Transcribe the listing below in its entirety.

····················

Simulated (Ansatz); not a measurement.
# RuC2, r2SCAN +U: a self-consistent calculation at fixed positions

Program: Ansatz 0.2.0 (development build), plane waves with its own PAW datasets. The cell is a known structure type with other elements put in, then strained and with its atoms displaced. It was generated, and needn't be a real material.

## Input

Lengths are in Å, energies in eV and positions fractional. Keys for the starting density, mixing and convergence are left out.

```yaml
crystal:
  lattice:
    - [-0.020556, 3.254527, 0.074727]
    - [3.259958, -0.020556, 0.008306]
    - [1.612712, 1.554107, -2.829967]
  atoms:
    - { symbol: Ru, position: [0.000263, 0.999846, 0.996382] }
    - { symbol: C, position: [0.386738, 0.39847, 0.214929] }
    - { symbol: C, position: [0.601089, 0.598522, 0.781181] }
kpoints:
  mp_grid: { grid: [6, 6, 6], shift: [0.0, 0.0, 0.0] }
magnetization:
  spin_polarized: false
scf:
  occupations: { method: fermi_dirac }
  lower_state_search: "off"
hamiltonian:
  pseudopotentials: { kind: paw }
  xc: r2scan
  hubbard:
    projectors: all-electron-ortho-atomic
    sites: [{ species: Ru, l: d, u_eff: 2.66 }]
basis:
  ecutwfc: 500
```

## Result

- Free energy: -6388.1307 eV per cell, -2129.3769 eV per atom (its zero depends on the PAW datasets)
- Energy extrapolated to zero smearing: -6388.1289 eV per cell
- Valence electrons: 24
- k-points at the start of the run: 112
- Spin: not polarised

····················

:: PROBLEM SOLUTION ::
Simulated (Ansatz); not a measurement.
# RuC2, r2SCAN +U: a self-consistent calculation at fixed positions

Program: Ansatz 0.2.0 (development build), plane waves with its own PAW datasets. The cell is a known structure type with other elements put in, then strained and with its atoms displaced. It was generated, and needn't be a real material.

## Input

Lengths are in Å, energies in eV and positions fractional. Keys for the starting density, mixing and convergence are left out.

```yaml
crystal:
  lattice:
    - [-0.020556, 3.254527, 0.074727]
    - [3.259958, -0.020556, 0.008306]
    - [1.612712, 1.554107, -2.829967]
  atoms:
    - { symbol: Ru, position: [0.000263, 0.999846, 0.996382] }
    - { symbol: C, position: [0.386738, 0.39847, 0.214929] }
    - { symbol: C, position: [0.601089, 0.598522, 0.781181] }
kpoints:
  mp_grid: { grid: [6, 6, 6], shift: [0.0, 0.0, 0.0] }
magnetization:
  spin_polarized: false
scf:
  occupations: { method: fermi_dirac }
  lower_state_search: "off"
hamiltonian:
  pseudopotentials: { kind: paw }
  xc: r2scan
  hubbard:
    projectors: all-electron-ortho-atomic
    sites: [{ species: Ru, l: d, u_eff: 2.66 }]
basis:
  ecutwfc: 500
```

## Result

- Free energy: -6388.1307 eV per cell, -2129.3769 eV per atom (its zero depends on the PAW datasets)
- Energy extrapolated to zero smearing: -6388.1289 eV per cell
- Valence electrons: 24
- k-points at the start of the run: 112
- Spin: not polarised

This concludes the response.